§ **DATA RECORDS**:
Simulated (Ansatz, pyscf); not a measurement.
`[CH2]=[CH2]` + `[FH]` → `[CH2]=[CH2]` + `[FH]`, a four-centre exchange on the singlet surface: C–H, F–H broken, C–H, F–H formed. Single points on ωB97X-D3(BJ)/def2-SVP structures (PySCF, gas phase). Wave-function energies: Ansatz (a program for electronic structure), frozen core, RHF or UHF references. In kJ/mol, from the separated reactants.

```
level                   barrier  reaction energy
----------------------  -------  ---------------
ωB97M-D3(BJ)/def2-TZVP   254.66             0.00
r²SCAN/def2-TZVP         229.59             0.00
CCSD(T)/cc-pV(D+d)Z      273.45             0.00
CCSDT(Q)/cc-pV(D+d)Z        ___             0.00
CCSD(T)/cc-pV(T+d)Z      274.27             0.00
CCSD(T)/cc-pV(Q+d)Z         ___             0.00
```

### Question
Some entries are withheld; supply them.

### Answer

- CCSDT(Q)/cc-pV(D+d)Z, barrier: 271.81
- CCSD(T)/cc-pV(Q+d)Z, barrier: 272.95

§ **REQUIREMENT**:
Set the data down again in full, exactly as given.

§ **WRITTEN REPLY**:
Simulated (Ansatz, pyscf); not a measurement.
`[CH2]=[CH2]` + `[FH]` → `[CH2]=[CH2]` + `[FH]`, a four-centre exchange on the singlet surface: C–H, F–H broken, C–H, F–H formed. Single points on ωB97X-D3(BJ)/def2-SVP structures (PySCF, gas phase). Wave-function energies: Ansatz (a program for electronic structure), frozen core, RHF or UHF references. In kJ/mol, from the separated reactants.

```
level                   barrier  reaction energy
----------------------  -------  ---------------
ωB97M-D3(BJ)/def2-TZVP   254.66             0.00
r²SCAN/def2-TZVP         229.59             0.00
CCSD(T)/cc-pV(D+d)Z      273.45             0.00
CCSDT(Q)/cc-pV(D+d)Z        ___             0.00
CCSD(T)/cc-pV(T+d)Z      274.27             0.00
CCSD(T)/cc-pV(Q+d)Z         ___             0.00
```

### Question
Some entries are withheld; supply them.

### Answer

- CCSDT(Q)/cc-pV(D+d)Z, barrier: 271.81
- CCSD(T)/cc-pV(Q+d)Z, barrier: 272.95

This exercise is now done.